[Work instruction]:
In the records below, find the line holding "The (10-10) face" and the line holding "Q: Rank these". Set down both, with every line between them, exactly.

[Extracted records]:
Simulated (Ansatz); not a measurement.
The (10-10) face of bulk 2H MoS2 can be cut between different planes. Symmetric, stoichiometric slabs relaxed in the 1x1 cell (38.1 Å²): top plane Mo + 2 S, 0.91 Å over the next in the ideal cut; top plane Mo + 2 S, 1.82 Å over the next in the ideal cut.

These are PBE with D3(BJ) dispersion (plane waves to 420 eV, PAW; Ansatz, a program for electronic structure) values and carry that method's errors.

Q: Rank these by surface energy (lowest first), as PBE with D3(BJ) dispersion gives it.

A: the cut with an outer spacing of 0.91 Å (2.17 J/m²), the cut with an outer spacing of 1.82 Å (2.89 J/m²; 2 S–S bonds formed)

[Worked solution]:
The (10-10) face of bulk 2H MoS2 can be cut between different planes. Symmetric, stoichiometric slabs relaxed in the 1x1 cell (38.1 Å²): top plane Mo + 2 S, 0.91 Å over the next in the ideal cut; top plane Mo + 2 S, 1.82 Å over the next in the ideal cut.

These are PBE with D3(BJ) dispersion (plane waves to 420 eV, PAW; Ansatz, a program for electronic structure) values and carry that method's errors.

Q: Rank these by surface energy (lowest first), as PBE with D3(BJ) dispersion gives it.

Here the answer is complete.